.....
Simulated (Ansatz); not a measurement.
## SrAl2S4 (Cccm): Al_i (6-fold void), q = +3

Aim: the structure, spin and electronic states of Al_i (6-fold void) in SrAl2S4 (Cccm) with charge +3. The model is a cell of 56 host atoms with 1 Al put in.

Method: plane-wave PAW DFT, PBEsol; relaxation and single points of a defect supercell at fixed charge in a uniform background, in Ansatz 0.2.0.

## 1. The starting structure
.....

The entire listing should be repeated with no line missing and no word altered.

● **ANSWER BOX**
Simulated (Ansatz); not a measurement.
## SrAl2S4 (Cccm): Al_i (6-fold void), q = +3

Aim: the structure, spin and electronic states of Al_i (6-fold void) in SrAl2S4 (Cccm) with charge +3. The model is a cell of 56 host atoms with 1 Al put in.

Method: plane-wave PAW DFT, PBEsol; relaxation and single points of a defect supercell at fixed charge in a uniform background, in Ansatz 0.2.0.

## 1. The starting structure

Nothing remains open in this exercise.